ACTION ITEM
Starting at the first line of the entries below, output every line exactly, up to and including the line with "## Step 1: Set-up".

----- SUPPLIED RECORDS

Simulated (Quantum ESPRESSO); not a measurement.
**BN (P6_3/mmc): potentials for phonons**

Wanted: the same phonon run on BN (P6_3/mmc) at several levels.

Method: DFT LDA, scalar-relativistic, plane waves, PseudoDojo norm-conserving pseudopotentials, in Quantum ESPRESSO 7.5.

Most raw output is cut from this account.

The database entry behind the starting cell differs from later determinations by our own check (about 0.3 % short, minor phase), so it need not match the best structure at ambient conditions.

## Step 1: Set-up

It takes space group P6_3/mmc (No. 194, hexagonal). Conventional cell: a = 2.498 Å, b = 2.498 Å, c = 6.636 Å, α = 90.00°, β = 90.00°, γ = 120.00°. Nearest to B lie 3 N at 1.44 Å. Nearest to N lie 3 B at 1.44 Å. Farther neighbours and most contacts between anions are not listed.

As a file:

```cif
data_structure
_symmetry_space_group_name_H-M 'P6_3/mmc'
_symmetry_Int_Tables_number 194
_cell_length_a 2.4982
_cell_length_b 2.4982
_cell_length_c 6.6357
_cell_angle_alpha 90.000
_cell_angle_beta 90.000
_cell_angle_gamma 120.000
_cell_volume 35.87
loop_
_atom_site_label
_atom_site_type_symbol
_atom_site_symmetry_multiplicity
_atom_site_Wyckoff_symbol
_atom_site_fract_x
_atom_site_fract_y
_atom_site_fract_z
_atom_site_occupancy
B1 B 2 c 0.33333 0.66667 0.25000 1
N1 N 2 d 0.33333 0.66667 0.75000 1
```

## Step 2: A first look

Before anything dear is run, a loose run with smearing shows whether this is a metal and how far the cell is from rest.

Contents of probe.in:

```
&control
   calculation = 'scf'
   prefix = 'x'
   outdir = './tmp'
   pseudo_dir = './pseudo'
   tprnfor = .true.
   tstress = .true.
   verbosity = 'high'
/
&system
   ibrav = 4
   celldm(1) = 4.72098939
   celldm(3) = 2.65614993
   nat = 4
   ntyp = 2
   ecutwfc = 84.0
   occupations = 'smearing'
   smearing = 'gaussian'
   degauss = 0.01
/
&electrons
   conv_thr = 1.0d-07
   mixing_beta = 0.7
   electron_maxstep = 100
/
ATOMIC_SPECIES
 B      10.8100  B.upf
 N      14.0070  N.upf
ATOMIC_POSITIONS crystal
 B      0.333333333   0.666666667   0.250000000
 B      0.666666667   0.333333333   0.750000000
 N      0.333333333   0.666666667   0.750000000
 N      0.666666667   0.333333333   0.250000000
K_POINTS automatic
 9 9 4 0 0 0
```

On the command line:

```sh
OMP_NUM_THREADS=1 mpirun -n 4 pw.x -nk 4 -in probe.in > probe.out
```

----------

PROBLEM SOLUTION
Simulated (Quantum ESPRESSO); not a measurement.
**BN (P6_3/mmc): potentials for phonons**

Wanted: the same phonon run on BN (P6_3/mmc) at several levels.

Method: DFT LDA, scalar-relativistic, plane waves, PseudoDojo norm-conserving pseudopotentials, in Quantum ESPRESSO 7.5.

Most raw output is cut from this account.

The database entry behind the starting cell differs from later determinations by our own check (about 0.3 % short, minor phase), so it need not match the best structure at ambient conditions.

## Step 1: Set-up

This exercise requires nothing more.